ASSIGNMENT
Write out, word for word, the part of the listing below that opens with the line containing "the same sites**" and closes with the line containing "Each substitution replaces", keeping both of those lines and adding no others.

Segment Start: MATERIAL SUPPLIED
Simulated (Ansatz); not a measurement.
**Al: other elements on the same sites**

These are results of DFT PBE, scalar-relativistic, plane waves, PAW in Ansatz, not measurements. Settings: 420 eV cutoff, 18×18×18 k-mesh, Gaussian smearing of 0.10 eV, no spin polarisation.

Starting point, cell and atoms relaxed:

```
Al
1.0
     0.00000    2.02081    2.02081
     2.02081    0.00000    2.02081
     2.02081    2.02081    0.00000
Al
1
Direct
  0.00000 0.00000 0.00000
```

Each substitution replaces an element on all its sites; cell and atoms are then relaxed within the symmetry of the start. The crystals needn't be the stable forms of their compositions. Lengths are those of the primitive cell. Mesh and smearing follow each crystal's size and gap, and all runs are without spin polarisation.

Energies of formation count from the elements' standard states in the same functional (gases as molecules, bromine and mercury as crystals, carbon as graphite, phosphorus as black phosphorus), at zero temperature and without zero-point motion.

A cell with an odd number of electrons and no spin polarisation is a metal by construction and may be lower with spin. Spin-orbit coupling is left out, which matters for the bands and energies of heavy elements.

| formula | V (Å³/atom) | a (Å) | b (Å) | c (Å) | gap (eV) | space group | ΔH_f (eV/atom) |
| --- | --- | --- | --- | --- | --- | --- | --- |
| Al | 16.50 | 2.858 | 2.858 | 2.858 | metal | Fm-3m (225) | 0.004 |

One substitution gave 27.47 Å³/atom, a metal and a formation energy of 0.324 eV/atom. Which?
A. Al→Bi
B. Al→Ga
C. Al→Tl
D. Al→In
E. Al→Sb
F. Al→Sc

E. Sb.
Segment End: MATERIAL SUPPLIED

ANSWER AREA
**Al: other elements on the same sites**

These are results of DFT PBE, scalar-relativistic, plane waves, PAW in Ansatz, not measurements. Settings: 420 eV cutoff, 18×18×18 k-mesh, Gaussian smearing of 0.10 eV, no spin polarisation.

Starting point, cell and atoms relaxed:

```
Al
1.0
     0.00000    2.02081    2.02081
     2.02081    0.00000    2.02081
     2.02081    2.02081    0.00000
Al
1
Direct
  0.00000 0.00000 0.00000
```

Each substitution replaces an element on all its sites; cell and atoms are then relaxed within the symmetry of the start. The crystals needn't be the stable forms of their compositions. Lengths are those of the primitive cell. Mesh and smearing follow each crystal's size and gap, and all runs are without spin polarisation.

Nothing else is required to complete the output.